BEGIN Information given

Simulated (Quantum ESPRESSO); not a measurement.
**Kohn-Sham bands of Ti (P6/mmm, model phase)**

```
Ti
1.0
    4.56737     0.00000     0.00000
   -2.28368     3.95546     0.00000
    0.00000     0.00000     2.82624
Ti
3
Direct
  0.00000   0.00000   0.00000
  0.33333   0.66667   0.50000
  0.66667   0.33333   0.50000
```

END Information given

* **Assigned task**
Would you write out all of the data again, unchanged?

* **Response area**
Simulated (Quantum ESPRESSO); not a measurement.
**Kohn-Sham bands of Ti (P6/mmm, model phase)**

```
Ti
1.0
    4.56737     0.00000     0.00000
   -2.28368     3.95546     0.00000
    0.00000     0.00000     2.82624
Ti
3
Direct
  0.00000   0.00000   0.00000
  0.33333   0.66667   0.50000
  0.66667   0.33333   0.50000
```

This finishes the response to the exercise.